**Brief**
Emit an exact copy of the lines running from the start of the records to the line containing "Program: Ansatz 0.2.0.", both included.

**Dataset entries**
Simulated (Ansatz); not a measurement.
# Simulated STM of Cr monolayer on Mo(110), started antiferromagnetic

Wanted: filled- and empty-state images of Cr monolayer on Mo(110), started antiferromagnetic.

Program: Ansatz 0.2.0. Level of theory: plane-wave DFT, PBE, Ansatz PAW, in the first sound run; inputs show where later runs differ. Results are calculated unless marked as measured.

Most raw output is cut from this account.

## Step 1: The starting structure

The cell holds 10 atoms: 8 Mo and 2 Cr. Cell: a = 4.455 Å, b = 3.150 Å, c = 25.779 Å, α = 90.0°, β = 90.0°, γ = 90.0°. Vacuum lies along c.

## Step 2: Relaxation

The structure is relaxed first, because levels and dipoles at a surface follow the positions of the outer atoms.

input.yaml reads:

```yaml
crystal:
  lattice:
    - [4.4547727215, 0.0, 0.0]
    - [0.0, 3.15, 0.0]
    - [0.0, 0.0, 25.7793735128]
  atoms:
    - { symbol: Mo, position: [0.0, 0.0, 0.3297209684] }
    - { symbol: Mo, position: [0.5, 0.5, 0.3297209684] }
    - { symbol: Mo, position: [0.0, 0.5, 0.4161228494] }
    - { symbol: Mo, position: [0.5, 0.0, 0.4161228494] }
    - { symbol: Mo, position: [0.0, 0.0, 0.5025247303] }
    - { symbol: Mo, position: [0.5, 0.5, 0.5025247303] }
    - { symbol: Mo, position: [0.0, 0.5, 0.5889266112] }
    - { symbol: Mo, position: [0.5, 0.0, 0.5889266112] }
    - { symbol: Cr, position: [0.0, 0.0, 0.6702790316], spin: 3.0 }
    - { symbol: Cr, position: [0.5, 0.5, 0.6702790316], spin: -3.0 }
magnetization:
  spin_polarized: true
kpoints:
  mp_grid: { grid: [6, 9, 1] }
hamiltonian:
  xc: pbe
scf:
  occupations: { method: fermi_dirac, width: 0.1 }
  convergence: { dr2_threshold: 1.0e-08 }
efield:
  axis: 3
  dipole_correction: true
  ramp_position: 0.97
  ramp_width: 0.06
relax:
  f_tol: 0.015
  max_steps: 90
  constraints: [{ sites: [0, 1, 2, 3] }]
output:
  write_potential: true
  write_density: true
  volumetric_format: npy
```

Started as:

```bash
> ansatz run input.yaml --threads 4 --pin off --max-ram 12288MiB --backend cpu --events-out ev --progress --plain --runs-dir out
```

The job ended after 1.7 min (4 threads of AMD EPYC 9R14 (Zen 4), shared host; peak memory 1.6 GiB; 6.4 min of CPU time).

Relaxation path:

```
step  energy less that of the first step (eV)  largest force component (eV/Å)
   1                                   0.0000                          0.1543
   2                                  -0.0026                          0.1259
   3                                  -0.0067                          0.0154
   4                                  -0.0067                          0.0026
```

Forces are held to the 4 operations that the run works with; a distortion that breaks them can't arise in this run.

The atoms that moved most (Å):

**Task output**
Simulated (Ansatz); not a measurement.
# Simulated STM of Cr monolayer on Mo(110), started antiferromagnetic

Wanted: filled- and empty-state images of Cr monolayer on Mo(110), started antiferromagnetic.

Program: Ansatz 0.2.0. Level of theory: plane-wave DFT, PBE, Ansatz PAW, in the first sound run; inputs show where later runs differ. Results are calculated unless marked as measured.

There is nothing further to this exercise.